##### DATASET ENTRIES #####
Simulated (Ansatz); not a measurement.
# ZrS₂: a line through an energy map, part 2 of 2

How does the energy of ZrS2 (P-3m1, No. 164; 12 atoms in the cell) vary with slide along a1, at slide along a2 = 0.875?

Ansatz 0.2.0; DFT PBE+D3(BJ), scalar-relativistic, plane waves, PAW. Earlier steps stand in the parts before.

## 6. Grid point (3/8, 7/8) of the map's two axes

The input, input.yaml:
#####

Would you please repeat exactly the lines above, starting at the line with "How does the" and stopping at the line with "## 6. Grid point", both included?

How does the energy of ZrS2 (P-3m1, No. 164; 12 atoms in the cell) vary with slide along a1, at slide along a2 = 0.875?

Ansatz 0.2.0; DFT PBE+D3(BJ), scalar-relativistic, plane waves, PAW. Earlier steps stand in the parts before.

## 6. Grid point (3/8, 7/8) of the map's two axes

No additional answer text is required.